> _MATERIAL PROVIDED_:
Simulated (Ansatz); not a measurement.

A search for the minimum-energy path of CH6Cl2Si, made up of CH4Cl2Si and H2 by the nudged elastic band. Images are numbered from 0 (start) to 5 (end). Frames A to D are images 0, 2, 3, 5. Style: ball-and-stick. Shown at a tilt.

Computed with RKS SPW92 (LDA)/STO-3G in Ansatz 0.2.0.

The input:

> _ACTIVITY_:
All entries above need to be copied verbatim.

> _REPLY_:
Simulated (Ansatz); not a measurement.

A search for the minimum-energy path of CH6Cl2Si, made up of CH4Cl2Si and H2 by the nudged elastic band. Images are numbered from 0 (start) to 5 (end). Frames A to D are images 0, 2, 3, 5. Style: ball-and-stick. Shown at a tilt.

Computed with RKS SPW92 (LDA)/STO-3G in Ansatz 0.2.0.

The input:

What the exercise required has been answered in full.